▶ ACTION ITEM:
From the listing below, retype exactly the line holding "First run: DFT, r2SCAN, PAW", the line holding "(1) What does the second run give?", and the lines between them; skip everything else.

:: RECORD EXTRACTS

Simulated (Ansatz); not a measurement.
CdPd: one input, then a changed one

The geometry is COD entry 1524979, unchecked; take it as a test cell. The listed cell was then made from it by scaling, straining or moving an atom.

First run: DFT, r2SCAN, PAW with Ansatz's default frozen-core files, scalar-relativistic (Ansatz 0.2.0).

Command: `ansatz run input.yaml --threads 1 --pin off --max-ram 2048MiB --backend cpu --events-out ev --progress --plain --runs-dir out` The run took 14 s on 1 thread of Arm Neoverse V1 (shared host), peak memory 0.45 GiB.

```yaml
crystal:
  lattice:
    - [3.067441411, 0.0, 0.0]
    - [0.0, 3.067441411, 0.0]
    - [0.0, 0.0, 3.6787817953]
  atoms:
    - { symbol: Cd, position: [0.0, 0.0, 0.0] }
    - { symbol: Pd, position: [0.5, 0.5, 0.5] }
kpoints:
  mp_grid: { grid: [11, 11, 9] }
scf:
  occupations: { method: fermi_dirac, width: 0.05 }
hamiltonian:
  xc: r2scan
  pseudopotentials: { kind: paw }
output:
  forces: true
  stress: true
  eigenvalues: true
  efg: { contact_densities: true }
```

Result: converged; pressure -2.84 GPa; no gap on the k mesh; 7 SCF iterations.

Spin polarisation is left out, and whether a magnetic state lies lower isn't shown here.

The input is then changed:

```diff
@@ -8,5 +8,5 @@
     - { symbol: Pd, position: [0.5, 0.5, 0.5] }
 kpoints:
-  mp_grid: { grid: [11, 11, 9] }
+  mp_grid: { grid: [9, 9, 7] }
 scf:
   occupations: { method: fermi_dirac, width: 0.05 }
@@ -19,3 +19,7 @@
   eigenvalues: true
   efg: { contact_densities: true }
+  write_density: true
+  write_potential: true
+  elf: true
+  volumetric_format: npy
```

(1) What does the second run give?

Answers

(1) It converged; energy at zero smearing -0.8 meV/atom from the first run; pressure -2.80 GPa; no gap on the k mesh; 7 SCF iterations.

::::

▶ ANSWER SPACE:
First run: DFT, r2SCAN, PAW with Ansatz's default frozen-core files, scalar-relativistic (Ansatz 0.2.0).

Command: `ansatz run input.yaml --threads 1 --pin off --max-ram 2048MiB --backend cpu --events-out ev --progress --plain --runs-dir out` The run took 14 s on 1 thread of Arm Neoverse V1 (shared host), peak memory 0.45 GiB.

```yaml
crystal:
  lattice:
    - [3.067441411, 0.0, 0.0]
    - [0.0, 3.067441411, 0.0]
    - [0.0, 0.0, 3.6787817953]
  atoms:
    - { symbol: Cd, position: [0.0, 0.0, 0.0] }
    - { symbol: Pd, position: [0.5, 0.5, 0.5] }
kpoints:
  mp_grid: { grid: [11, 11, 9] }
scf:
  occupations: { method: fermi_dirac, width: 0.05 }
hamiltonian:
  xc: r2scan
  pseudopotentials: { kind: paw }
output:
  forces: true
  stress: true
  eigenvalues: true
  efg: { contact_densities: true }
```

Result: converged; pressure -2.84 GPa; no gap on the k mesh; 7 SCF iterations.

Spin polarisation is left out, and whether a magnetic state lies lower isn't shown here.

The input is then changed:

```diff
@@ -8,5 +8,5 @@
     - { symbol: Pd, position: [0.5, 0.5, 0.5] }
 kpoints:
-  mp_grid: { grid: [11, 11, 9] }
+  mp_grid: { grid: [9, 9, 7] }
 scf:
   occupations: { method: fermi_dirac, width: 0.05 }
@@ -19,3 +19,7 @@
   eigenvalues: true
   efg: { contact_densities: true }
+  write_density: true
+  write_potential: true
+  elf: true
+  volumetric_format: npy
```

(1) What does the second run give?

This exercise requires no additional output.